* Requirement *
Each line starting at the one that contains "129, C44 = 109." and ending at the one that contains "Space group Pm-3m" must be returned exactly, and the rest of the listing is left out.

* Data provided *
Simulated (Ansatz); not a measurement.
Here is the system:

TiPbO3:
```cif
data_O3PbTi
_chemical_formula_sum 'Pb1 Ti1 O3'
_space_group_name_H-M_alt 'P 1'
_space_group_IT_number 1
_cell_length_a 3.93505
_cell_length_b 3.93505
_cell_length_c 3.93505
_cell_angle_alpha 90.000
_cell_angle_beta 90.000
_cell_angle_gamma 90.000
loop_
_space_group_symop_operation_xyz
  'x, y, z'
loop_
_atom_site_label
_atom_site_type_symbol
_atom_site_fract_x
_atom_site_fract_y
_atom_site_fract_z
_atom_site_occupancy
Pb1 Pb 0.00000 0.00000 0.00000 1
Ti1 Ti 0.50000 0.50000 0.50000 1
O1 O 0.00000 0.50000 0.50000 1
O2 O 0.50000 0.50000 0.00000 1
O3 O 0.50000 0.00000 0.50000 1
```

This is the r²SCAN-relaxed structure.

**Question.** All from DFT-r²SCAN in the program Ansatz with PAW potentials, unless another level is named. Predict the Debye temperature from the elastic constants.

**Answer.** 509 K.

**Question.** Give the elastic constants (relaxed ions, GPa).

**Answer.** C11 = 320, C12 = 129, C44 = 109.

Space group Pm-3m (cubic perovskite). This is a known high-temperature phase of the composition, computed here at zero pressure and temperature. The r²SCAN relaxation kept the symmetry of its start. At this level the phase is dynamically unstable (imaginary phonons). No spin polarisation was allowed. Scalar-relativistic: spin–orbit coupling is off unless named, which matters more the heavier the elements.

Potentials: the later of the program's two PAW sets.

* Reply *
**Answer.** C11 = 320, C12 = 129, C44 = 109.

Space group Pm-3m (cubic perovskite). This is a known high-temperature phase of the composition, computed here at zero pressure and temperature. The r²SCAN relaxation kept the symmetry of its start. At this level the phase is dynamically unstable (imaginary phonons). No spin polarisation was allowed. Scalar-relativistic: spin–orbit coupling is off unless named, which matters more the heavier the elements.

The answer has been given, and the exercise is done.